STORED DATA below:

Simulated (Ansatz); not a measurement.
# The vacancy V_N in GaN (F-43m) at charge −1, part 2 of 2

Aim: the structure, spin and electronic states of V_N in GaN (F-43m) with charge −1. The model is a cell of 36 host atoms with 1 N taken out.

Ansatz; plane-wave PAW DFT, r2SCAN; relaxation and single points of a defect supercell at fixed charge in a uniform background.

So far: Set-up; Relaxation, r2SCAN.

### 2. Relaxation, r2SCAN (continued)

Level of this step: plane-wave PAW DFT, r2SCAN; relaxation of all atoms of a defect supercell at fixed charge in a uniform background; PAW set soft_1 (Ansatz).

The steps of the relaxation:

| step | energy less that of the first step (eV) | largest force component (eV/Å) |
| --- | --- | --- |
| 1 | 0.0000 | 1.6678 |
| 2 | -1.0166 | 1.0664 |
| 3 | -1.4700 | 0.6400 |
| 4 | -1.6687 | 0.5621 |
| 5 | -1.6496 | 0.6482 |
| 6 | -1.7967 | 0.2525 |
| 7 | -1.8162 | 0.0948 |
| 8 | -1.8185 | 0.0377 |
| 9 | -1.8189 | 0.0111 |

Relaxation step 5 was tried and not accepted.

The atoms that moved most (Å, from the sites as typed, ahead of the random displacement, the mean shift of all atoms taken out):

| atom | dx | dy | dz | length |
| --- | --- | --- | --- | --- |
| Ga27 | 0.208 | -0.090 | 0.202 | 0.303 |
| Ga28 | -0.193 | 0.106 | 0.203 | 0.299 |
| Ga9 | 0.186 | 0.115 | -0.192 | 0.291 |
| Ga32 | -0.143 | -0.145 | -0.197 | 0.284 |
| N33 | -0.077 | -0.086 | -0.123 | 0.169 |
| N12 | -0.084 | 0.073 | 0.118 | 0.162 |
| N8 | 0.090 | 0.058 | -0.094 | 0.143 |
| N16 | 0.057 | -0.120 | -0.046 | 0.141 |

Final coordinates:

End of STORED DATA.

• **WORK INSTRUCTION**
Would you quote everything above from the line containing "-1.4700 | 0.6400 |" down to the line containing "-0.046 | 0.141 |"? Include both of those lines and nothing else.

• **RESPONSE**
| 3 | -1.4700 | 0.6400 |
| 4 | -1.6687 | 0.5621 |
| 5 | -1.6496 | 0.6482 |
| 6 | -1.7967 | 0.2525 |
| 7 | -1.8162 | 0.0948 |
| 8 | -1.8185 | 0.0377 |
| 9 | -1.8189 | 0.0111 |

Relaxation step 5 was tried and not accepted.

The atoms that moved most (Å, from the sites as typed, ahead of the random displacement, the mean shift of all atoms taken out):

| atom | dx | dy | dz | length |
| --- | --- | --- | --- | --- |
| Ga27 | 0.208 | -0.090 | 0.202 | 0.303 |
| Ga28 | -0.193 | 0.106 | 0.203 | 0.299 |
| Ga9 | 0.186 | 0.115 | -0.192 | 0.291 |
| Ga32 | -0.143 | -0.145 | -0.197 | 0.284 |
| N33 | -0.077 | -0.086 | -0.123 | 0.169 |
| N12 | -0.084 | 0.073 | 0.118 | 0.162 |
| N8 | 0.090 | 0.058 | -0.094 | 0.143 |
| N16 | 0.057 | -0.120 | -0.046 | 0.141 |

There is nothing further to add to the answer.